■ Requirement:
Repeat the full listing, word for word.

■ Data section:
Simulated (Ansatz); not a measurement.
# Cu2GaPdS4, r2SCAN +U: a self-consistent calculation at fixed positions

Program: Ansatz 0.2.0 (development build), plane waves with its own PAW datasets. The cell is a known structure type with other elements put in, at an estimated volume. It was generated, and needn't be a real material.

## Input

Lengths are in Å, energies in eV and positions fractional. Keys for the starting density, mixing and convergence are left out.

■ Task answer:
Simulated (Ansatz); not a measurement.
# Cu2GaPdS4, r2SCAN +U: a self-consistent calculation at fixed positions

Program: Ansatz 0.2.0 (development build), plane waves with its own PAW datasets. The cell is a known structure type with other elements put in, at an estimated volume. It was generated, and needn't be a real material.

## Input

Lengths are in Å, energies in eV and positions fractional. Keys for the starting density, mixing and convergence are left out.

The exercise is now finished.